- _EXERCISE_
Every entry below should be printed exactly.

- _DATA PROVIDED_
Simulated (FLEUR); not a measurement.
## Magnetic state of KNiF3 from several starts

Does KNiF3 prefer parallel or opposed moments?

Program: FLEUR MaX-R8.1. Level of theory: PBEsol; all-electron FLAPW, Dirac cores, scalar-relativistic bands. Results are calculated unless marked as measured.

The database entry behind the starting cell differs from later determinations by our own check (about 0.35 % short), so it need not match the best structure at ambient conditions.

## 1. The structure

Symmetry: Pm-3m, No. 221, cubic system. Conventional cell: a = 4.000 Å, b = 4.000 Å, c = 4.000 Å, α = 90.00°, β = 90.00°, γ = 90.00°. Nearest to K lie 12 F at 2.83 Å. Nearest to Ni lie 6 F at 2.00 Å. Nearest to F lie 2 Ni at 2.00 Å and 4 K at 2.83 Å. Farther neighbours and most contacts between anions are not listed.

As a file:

- _YOUR RESPONSE_
Simulated (FLEUR); not a measurement.
## Magnetic state of KNiF3 from several starts

Does KNiF3 prefer parallel or opposed moments?

Program: FLEUR MaX-R8.1. Level of theory: PBEsol; all-electron FLAPW, Dirac cores, scalar-relativistic bands. Results are calculated unless marked as measured.

The database entry behind the starting cell differs from later determinations by our own check (about 0.35 % short), so it need not match the best structure at ambient conditions.

## 1. The structure

Symmetry: Pm-3m, No. 221, cubic system. Conventional cell: a = 4.000 Å, b = 4.000 Å, c = 4.000 Å, α = 90.00°, β = 90.00°, γ = 90.00°. Nearest to K lie 12 F at 2.83 Å. Nearest to Ni lie 6 F at 2.00 Å. Nearest to F lie 2 Ni at 2.00 Å and 4 K at 2.83 Å. Farther neighbours and most contacts between anions are not listed.

As a file:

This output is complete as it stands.